Please give the data below again in full, exactly as it stands.

^^^^

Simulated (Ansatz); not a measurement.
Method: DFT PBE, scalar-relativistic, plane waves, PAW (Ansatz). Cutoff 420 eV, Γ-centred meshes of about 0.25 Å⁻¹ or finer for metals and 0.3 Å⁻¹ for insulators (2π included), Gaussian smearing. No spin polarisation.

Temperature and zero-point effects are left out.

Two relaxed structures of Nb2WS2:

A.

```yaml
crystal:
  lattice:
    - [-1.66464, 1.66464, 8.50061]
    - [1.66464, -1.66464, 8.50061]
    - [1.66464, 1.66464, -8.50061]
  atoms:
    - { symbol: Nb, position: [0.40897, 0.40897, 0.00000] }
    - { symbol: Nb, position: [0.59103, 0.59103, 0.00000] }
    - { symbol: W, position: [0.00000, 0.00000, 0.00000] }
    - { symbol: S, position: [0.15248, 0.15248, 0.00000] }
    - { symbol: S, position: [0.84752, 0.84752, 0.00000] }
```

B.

^^^^

ANSWER AREA ::
Simulated (Ansatz); not a measurement.
Method: DFT PBE, scalar-relativistic, plane waves, PAW (Ansatz). Cutoff 420 eV, Γ-centred meshes of about 0.25 Å⁻¹ or finer for metals and 0.3 Å⁻¹ for insulators (2π included), Gaussian smearing. No spin polarisation.

Temperature and zero-point effects are left out.

Two relaxed structures of Nb2WS2:

A.

```yaml
crystal:
  lattice:
    - [-1.66464, 1.66464, 8.50061]
    - [1.66464, -1.66464, 8.50061]
    - [1.66464, 1.66464, -8.50061]
  atoms:
    - { symbol: Nb, position: [0.40897, 0.40897, 0.00000] }
    - { symbol: Nb, position: [0.59103, 0.59103, 0.00000] }
    - { symbol: W, position: [0.00000, 0.00000, 0.00000] }
    - { symbol: S, position: [0.15248, 0.15248, 0.00000] }
    - { symbol: S, position: [0.84752, 0.84752, 0.00000] }
```

B.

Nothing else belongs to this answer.